- **REQUIREMENT**: In the listing below, the line containing "## Step 1: The structure" marks the end; copy exactly every line from the first through that one.

- **EXERCISE DATA**:
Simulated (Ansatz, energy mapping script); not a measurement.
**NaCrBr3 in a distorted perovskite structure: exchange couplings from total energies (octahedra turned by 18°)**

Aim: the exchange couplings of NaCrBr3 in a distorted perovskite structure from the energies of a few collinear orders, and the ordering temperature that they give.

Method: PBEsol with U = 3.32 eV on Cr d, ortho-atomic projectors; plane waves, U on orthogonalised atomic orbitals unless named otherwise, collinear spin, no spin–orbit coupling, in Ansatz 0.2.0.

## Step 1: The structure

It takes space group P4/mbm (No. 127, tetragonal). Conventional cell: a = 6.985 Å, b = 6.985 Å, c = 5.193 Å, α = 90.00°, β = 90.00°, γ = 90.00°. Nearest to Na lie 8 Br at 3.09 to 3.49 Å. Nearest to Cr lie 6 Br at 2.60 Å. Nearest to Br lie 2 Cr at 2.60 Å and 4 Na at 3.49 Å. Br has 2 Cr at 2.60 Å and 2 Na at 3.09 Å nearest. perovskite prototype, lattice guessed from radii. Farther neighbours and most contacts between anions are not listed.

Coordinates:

- **WRITTEN RESPONSE**:
Simulated (Ansatz, energy mapping script); not a measurement.
**NaCrBr3 in a distorted perovskite structure: exchange couplings from total energies (octahedra turned by 18°)**

Aim: the exchange couplings of NaCrBr3 in a distorted perovskite structure from the energies of a few collinear orders, and the ordering temperature that they give.

Method: PBEsol with U = 3.32 eV on Cr d, ortho-atomic projectors; plane waves, U on orthogonalised atomic orbitals unless named otherwise, collinear spin, no spin–orbit coupling, in Ansatz 0.2.0.

## Step 1: The structure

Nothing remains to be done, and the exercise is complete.